● **Requirement**
Please give the data again in full, precisely as it is written.

● **Data section**
--

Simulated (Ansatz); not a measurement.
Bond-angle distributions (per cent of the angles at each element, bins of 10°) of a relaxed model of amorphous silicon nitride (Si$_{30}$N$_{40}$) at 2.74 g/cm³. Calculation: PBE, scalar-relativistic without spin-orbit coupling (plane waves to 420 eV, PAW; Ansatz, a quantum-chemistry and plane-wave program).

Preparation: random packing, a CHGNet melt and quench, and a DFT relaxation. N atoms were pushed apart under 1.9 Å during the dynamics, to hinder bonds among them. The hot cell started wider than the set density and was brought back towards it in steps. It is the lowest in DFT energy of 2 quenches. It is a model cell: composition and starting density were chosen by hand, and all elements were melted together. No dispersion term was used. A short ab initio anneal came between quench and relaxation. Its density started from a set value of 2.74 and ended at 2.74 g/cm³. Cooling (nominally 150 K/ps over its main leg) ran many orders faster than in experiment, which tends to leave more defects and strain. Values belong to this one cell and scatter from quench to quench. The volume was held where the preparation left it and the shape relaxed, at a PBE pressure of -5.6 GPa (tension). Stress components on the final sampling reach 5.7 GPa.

--

● **Task response**
Simulated (Ansatz); not a measurement.
Bond-angle distributions (per cent of the angles at each element, bins of 10°) of a relaxed model of amorphous silicon nitride (Si$_{30}$N$_{40}$) at 2.74 g/cm³. Calculation: PBE, scalar-relativistic without spin-orbit coupling (plane waves to 420 eV, PAW; Ansatz, a quantum-chemistry and plane-wave program).

Preparation: random packing, a CHGNet melt and quench, and a DFT relaxation. N atoms were pushed apart under 1.9 Å during the dynamics, to hinder bonds among them. The hot cell started wider than the set density and was brought back towards it in steps. It is the lowest in DFT energy of 2 quenches. It is a model cell: composition and starting density were chosen by hand, and all elements were melted together. No dispersion term was used. A short ab initio anneal came between quench and relaxation. Its density started from a set value of 2.74 and ended at 2.74 g/cm³. Cooling (nominally 150 K/ps over its main leg) ran many orders faster than in experiment, which tends to leave more defects and strain. Values belong to this one cell and scatter from quench to quench. The volume was held where the preparation left it and the shape relaxed, at a PBE pressure of -5.6 GPa (tension). Stress components on the final sampling reach 5.7 GPa.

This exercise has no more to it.